» **Exercise**: Copy out every entry precisely.

» **Record extracts**:
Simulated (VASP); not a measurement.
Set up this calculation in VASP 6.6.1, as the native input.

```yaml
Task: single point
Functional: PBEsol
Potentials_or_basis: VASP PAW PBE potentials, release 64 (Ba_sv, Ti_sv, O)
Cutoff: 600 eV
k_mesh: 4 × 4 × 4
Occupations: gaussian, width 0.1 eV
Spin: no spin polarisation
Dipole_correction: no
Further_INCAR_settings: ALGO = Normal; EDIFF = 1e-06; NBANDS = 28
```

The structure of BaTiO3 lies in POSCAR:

» **Exercise response**:
Simulated (VASP); not a measurement.
Set up this calculation in VASP 6.6.1, as the native input.

```yaml
Task: single point
Functional: PBEsol
Potentials_or_basis: VASP PAW PBE potentials, release 64 (Ba_sv, Ti_sv, O)
Cutoff: 600 eV
k_mesh: 4 × 4 × 4
Occupations: gaussian, width 0.1 eV
Spin: no spin polarisation
Dipole_correction: no
Further_INCAR_settings: ALGO = Normal; EDIFF = 1e-06; NBANDS = 28
```

The structure of BaTiO3 lies in POSCAR:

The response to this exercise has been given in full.